**WORK INSTRUCTION:** An exact repetition of all the entries that follow is required.

**RECORDED INFORMATION:**
* * * *

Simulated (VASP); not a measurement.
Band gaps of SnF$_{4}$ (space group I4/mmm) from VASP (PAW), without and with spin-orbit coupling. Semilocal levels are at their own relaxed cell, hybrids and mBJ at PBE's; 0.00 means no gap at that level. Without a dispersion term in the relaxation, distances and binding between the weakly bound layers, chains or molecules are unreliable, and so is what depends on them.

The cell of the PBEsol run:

* * * *

**ANSWER BOX:**
Simulated (VASP); not a measurement.
Band gaps of SnF$_{4}$ (space group I4/mmm) from VASP (PAW), without and with spin-orbit coupling. Semilocal levels are at their own relaxed cell, hybrids and mBJ at PBE's; 0.00 means no gap at that level. Without a dispersion term in the relaxation, distances and binding between the weakly bound layers, chains or molecules are unreliable, and so is what depends on them.

The cell of the PBEsol run:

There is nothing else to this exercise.